### Work task
From the first line through the one containing "A series in", restate the listing word for word, and give no other lines.

• • • •

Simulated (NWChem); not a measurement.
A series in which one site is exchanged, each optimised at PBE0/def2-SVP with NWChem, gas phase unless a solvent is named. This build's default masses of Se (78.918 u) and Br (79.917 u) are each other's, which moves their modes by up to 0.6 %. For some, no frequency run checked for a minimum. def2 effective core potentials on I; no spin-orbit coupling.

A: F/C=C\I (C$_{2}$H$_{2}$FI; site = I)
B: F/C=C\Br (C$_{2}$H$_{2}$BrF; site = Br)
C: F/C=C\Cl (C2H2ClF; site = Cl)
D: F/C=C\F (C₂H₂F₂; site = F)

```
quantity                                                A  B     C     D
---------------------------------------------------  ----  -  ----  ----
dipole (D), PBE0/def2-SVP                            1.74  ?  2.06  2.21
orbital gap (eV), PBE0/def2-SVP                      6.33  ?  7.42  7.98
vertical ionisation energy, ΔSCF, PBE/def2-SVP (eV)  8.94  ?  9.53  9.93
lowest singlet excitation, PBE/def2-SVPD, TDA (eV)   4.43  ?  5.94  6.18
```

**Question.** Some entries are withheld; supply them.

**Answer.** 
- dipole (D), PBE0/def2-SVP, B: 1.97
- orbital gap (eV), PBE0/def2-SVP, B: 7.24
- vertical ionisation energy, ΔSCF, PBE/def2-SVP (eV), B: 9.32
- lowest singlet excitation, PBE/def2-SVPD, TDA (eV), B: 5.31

• • • •

### Answer space
Simulated (NWChem); not a measurement.
A series in which one site is exchanged, each optimised at PBE0/def2-SVP with NWChem, gas phase unless a solvent is named. This build's default masses of Se (78.918 u) and Br (79.917 u) are each other's, which moves their modes by up to 0.6 %. For some, no frequency run checked for a minimum. def2 effective core potentials on I; no spin-orbit coupling.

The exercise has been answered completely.